────────────────────

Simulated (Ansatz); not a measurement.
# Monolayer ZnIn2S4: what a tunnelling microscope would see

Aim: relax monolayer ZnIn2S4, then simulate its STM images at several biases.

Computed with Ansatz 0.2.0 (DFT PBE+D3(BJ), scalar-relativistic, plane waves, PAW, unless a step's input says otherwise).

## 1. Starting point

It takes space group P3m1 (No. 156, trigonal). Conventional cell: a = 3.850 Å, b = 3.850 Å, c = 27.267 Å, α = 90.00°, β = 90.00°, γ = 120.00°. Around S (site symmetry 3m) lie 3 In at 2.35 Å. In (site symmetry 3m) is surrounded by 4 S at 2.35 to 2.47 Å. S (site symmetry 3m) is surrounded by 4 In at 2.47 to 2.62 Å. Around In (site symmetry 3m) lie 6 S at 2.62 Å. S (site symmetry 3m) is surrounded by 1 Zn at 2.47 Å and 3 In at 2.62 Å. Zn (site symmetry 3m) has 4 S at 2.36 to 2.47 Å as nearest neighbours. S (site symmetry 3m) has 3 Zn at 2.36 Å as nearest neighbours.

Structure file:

────────────────────

ASSIGNMENT >> From the listing above, output exactly the run of lines that starts with the line containing "# Monolayer ZnIn2S4: what" and ends with the line containing "It takes space".

EXERCISE RESPONSE >>
# Monolayer ZnIn2S4: what a tunnelling microscope would see

Aim: relax monolayer ZnIn2S4, then simulate its STM images at several biases.

Computed with Ansatz 0.2.0 (DFT PBE+D3(BJ), scalar-relativistic, plane waves, PAW, unless a step's input says otherwise).

## 1. Starting point

It takes space group P3m1 (No. 156, trigonal). Conventional cell: a = 3.850 Å, b = 3.850 Å, c = 27.267 Å, α = 90.00°, β = 90.00°, γ = 120.00°. Around S (site symmetry 3m) lie 3 In at 2.35 Å. In (site symmetry 3m) is surrounded by 4 S at 2.35 to 2.47 Å. S (site symmetry 3m) is surrounded by 4 In at 2.47 to 2.62 Å. Around In (site symmetry 3m) lie 6 S at 2.62 Å. S (site symmetry 3m) is surrounded by 1 Zn at 2.47 Å and 3 In at 2.62 Å. Zn (site symmetry 3m) has 4 S at 2.36 to 2.47 Å as nearest neighbours. S (site symmetry 3m) has 3 Zn at 2.36 Å as nearest neighbours.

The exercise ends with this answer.